### SOURCE MATERIAL
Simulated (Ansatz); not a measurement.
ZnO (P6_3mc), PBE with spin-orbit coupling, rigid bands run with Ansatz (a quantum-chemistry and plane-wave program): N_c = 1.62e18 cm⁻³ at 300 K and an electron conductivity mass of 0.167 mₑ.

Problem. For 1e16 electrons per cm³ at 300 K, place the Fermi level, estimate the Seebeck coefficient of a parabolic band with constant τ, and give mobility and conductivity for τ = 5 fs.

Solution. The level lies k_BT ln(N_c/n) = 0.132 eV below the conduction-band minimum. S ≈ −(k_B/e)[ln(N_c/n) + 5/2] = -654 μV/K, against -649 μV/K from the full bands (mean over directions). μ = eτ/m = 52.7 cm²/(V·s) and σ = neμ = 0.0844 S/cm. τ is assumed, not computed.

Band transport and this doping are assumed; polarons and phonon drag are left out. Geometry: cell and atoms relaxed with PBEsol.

### TASK ITEM
Beginning with the first line of the listing above, please write out every line exactly until you reach the line that contains "Solution. The level", and include that one too.

### YOUR RESPONSE
Simulated (Ansatz); not a measurement.
ZnO (P6_3mc), PBE with spin-orbit coupling, rigid bands run with Ansatz (a quantum-chemistry and plane-wave program): N_c = 1.62e18 cm⁻³ at 300 K and an electron conductivity mass of 0.167 mₑ.

Problem. For 1e16 electrons per cm³ at 300 K, place the Fermi level, estimate the Seebeck coefficient of a parabolic band with constant τ, and give mobility and conductivity for τ = 5 fs.

Solution. The level lies k_BT ln(N_c/n) = 0.132 eV below the conduction-band minimum. S ≈ −(k_B/e)[ln(N_c/n) + 5/2] = -654 μV/K, against -649 μV/K from the full bands (mean over directions). μ = eτ/m = 52.7 cm²/(V·s) and σ = neμ = 0.0844 S/cm. τ is assumed, not computed.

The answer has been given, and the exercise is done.